- _Work order_
Write out exactly the lines from the start of the entries through the one that contains "## 2. Relaxation", including both.

- _Data for review_
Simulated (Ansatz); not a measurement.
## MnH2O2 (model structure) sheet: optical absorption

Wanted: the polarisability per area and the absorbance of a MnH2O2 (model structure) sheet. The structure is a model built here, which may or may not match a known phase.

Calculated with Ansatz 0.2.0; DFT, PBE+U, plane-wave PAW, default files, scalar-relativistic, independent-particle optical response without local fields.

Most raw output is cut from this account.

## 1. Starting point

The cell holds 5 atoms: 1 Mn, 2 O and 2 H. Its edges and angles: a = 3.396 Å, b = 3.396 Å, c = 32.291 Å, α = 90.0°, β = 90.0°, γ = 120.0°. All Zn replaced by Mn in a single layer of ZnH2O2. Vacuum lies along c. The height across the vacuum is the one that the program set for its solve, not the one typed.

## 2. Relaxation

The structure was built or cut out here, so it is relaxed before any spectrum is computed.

- _Response area_
Simulated (Ansatz); not a measurement.
## MnH2O2 (model structure) sheet: optical absorption

Wanted: the polarisability per area and the absorbance of a MnH2O2 (model structure) sheet. The structure is a model built here, which may or may not match a known phase.

Calculated with Ansatz 0.2.0; DFT, PBE+U, plane-wave PAW, default files, scalar-relativistic, independent-particle optical response without local fields.

Most raw output is cut from this account.

## 1. Starting point

The cell holds 5 atoms: 1 Mn, 2 O and 2 H. Its edges and angles: a = 3.396 Å, b = 3.396 Å, c = 32.291 Å, α = 90.0°, β = 90.0°, γ = 120.0°. All Zn replaced by Mn in a single layer of ZnH2O2. Vacuum lies along c. The height across the vacuum is the one that the program set for its solve, not the one typed.

## 2. Relaxation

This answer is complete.